▸ **EXTRACTED DATA**:
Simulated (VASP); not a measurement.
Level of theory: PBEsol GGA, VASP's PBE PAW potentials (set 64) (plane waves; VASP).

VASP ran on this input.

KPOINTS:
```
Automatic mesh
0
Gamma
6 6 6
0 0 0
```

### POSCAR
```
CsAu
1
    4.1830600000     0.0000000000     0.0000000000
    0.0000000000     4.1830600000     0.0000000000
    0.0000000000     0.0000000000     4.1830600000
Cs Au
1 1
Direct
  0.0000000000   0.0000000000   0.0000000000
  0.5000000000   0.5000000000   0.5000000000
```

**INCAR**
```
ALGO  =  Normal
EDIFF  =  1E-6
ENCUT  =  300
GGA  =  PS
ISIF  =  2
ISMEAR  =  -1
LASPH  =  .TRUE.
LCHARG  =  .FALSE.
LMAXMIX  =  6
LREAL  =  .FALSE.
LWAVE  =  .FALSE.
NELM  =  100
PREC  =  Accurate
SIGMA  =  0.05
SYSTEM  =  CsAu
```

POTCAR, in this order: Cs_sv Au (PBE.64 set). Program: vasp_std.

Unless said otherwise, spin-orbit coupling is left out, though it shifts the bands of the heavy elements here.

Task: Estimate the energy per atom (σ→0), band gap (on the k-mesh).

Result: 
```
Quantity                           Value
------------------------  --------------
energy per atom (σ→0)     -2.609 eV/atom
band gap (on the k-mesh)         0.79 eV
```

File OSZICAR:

▸ **ASSIGNED TASK**: The lines needed are the ones from the first line of the entries through the line that contains "Task: Estimate the", given again without any change.

▸ **ANSWER SPACE**:
Simulated (VASP); not a measurement.
Level of theory: PBEsol GGA, VASP's PBE PAW potentials (set 64) (plane waves; VASP).

VASP ran on this input.

KPOINTS:
```
Automatic mesh
0
Gamma
6 6 6
0 0 0
```

### POSCAR
```
CsAu
1
    4.1830600000     0.0000000000     0.0000000000
    0.0000000000     4.1830600000     0.0000000000
    0.0000000000     0.0000000000     4.1830600000
Cs Au
1 1
Direct
  0.0000000000   0.0000000000   0.0000000000
  0.5000000000   0.5000000000   0.5000000000
```

**INCAR**
```
ALGO  =  Normal
EDIFF  =  1E-6
ENCUT  =  300
GGA  =  PS
ISIF  =  2
ISMEAR  =  -1
LASPH  =  .TRUE.
LCHARG  =  .FALSE.
LMAXMIX  =  6
LREAL  =  .FALSE.
LWAVE  =  .FALSE.
NELM  =  100
PREC  =  Accurate
SIGMA  =  0.05
SYSTEM  =  CsAu
```

POTCAR, in this order: Cs_sv Au (PBE.64 set). Program: vasp_std.

Unless said otherwise, spin-orbit coupling is left out, though it shifts the bands of the heavy elements here.

Task: Estimate the energy per atom (σ→0), band gap (on the k-mesh).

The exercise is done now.